+++++
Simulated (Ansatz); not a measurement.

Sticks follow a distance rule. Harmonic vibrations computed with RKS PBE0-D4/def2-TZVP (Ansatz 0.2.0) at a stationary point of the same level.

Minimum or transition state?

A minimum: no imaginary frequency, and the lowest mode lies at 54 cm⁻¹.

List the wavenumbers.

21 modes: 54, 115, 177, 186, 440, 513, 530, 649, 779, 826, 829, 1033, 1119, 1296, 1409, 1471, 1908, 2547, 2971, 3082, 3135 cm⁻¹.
+++++

→ WORK REQUEST
Each line of the listing should be printed again, exactly.

→ WRITTEN RESPONSE
Simulated (Ansatz); not a measurement.

Sticks follow a distance rule. Harmonic vibrations computed with RKS PBE0-D4/def2-TZVP (Ansatz 0.2.0) at a stationary point of the same level.

Minimum or transition state?

A minimum: no imaginary frequency, and the lowest mode lies at 54 cm⁻¹.

List the wavenumbers.

21 modes: 54, 115, 177, 186, 440, 513, 530, 649, 779, 826, 829, 1033, 1119, 1296, 1409, 1471, 1908, 2547, 2971, 3082, 3135 cm⁻¹.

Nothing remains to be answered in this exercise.